• **Required action**
Provide the records once more, identical to the original.

• **Provided data**
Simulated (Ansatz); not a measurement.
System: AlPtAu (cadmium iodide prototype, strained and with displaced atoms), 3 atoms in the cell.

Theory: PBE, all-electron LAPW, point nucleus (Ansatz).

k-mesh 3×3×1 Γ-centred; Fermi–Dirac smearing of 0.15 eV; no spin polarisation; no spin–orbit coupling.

• **Exercise response**
Simulated (Ansatz); not a measurement.
System: AlPtAu (cadmium iodide prototype, strained and with displaced atoms), 3 atoms in the cell.

Theory: PBE, all-electron LAPW, point nucleus (Ansatz).

k-mesh 3×3×1 Γ-centred; Fermi–Dirac smearing of 0.15 eV; no spin polarisation; no spin–orbit coupling.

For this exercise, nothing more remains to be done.